_WORK ITEM:_
Restating every entry exactly is the whole task.

........

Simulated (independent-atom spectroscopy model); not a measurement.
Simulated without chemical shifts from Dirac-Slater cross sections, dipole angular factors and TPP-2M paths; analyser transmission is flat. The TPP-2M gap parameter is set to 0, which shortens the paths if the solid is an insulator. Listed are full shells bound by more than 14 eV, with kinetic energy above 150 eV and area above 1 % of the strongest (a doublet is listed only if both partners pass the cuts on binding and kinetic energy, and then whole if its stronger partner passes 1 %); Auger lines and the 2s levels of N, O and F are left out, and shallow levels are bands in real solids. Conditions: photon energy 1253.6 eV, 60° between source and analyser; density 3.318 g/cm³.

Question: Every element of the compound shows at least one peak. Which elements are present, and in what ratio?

........

_TASK RESULT:_
Simulated (independent-atom spectroscopy model); not a measurement.
Simulated without chemical shifts from Dirac-Slater cross sections, dipole angular factors and TPP-2M paths; analyser transmission is flat. The TPP-2M gap parameter is set to 0, which shortens the paths if the solid is an insulator. Listed are full shells bound by more than 14 eV, with kinetic energy above 150 eV and area above 1 % of the strongest (a doublet is listed only if both partners pass the cuts on binding and kinetic energy, and then whole if its stronger partner passes 1 %); Auger lines and the 2s levels of N, O and F are left out, and shallow levels are bands in real solids. Conditions: photon energy 1253.6 eV, 60° between source and analyser; density 3.318 g/cm³.

Question: Every element of the compound shows at least one peak. Which elements are present, and in what ratio?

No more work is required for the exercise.